WORK REQUEST >>
Output all the data below verbatim.

----- GIVEN DATA -----

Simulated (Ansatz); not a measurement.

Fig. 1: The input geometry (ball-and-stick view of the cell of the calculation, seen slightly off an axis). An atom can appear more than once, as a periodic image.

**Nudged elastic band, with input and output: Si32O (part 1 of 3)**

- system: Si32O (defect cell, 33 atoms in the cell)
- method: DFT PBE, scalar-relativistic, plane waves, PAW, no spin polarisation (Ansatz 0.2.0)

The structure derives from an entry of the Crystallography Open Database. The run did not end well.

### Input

-----

WRITTEN ANSWER >>
Simulated (Ansatz); not a measurement.

Fig. 1: The input geometry (ball-and-stick view of the cell of the calculation, seen slightly off an axis). An atom can appear more than once, as a periodic image.

**Nudged elastic band, with input and output: Si32O (part 1 of 3)**

- system: Si32O (defect cell, 33 atoms in the cell)
- method: DFT PBE, scalar-relativistic, plane waves, PAW, no spin polarisation (Ansatz 0.2.0)

The structure derives from an entry of the Crystallography Open Database. The run did not end well.

### Input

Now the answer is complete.